_Data listing_:
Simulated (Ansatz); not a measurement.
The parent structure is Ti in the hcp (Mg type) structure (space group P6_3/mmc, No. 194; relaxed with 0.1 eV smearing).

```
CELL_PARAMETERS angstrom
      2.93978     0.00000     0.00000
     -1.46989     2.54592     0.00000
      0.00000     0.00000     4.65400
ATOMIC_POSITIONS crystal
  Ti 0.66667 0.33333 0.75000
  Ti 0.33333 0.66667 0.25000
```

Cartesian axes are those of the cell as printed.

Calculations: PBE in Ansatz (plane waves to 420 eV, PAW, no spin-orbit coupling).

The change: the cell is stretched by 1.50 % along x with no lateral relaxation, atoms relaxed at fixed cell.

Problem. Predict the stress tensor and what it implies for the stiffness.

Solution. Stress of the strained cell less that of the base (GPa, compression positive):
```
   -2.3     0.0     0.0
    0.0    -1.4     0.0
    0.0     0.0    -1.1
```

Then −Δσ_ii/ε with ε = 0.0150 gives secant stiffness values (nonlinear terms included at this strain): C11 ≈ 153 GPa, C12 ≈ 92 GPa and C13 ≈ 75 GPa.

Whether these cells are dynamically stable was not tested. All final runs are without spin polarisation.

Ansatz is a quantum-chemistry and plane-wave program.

_Assignment_:
Each line from the top of the records above through the line containing "Whether these cells" needs to be transcribed exactly, and no line after it.

_Written reply_:
Simulated (Ansatz); not a measurement.
The parent structure is Ti in the hcp (Mg type) structure (space group P6_3/mmc, No. 194; relaxed with 0.1 eV smearing).

```
CELL_PARAMETERS angstrom
      2.93978     0.00000     0.00000
     -1.46989     2.54592     0.00000
      0.00000     0.00000     4.65400
ATOMIC_POSITIONS crystal
  Ti 0.66667 0.33333 0.75000
  Ti 0.33333 0.66667 0.25000
```

Cartesian axes are those of the cell as printed.

Calculations: PBE in Ansatz (plane waves to 420 eV, PAW, no spin-orbit coupling).

The change: the cell is stretched by 1.50 % along x with no lateral relaxation, atoms relaxed at fixed cell.

Problem. Predict the stress tensor and what it implies for the stiffness.

Solution. Stress of the strained cell less that of the base (GPa, compression positive):
```
   -2.3     0.0     0.0
    0.0    -1.4     0.0
    0.0     0.0    -1.1
```

Then −Δσ_ii/ε with ε = 0.0150 gives secant stiffness values (nonlinear terms included at this strain): C11 ≈ 153 GPa, C12 ≈ 92 GPa and C13 ≈ 75 GPa.

Whether these cells are dynamically stable was not tested. All final runs are without spin polarisation.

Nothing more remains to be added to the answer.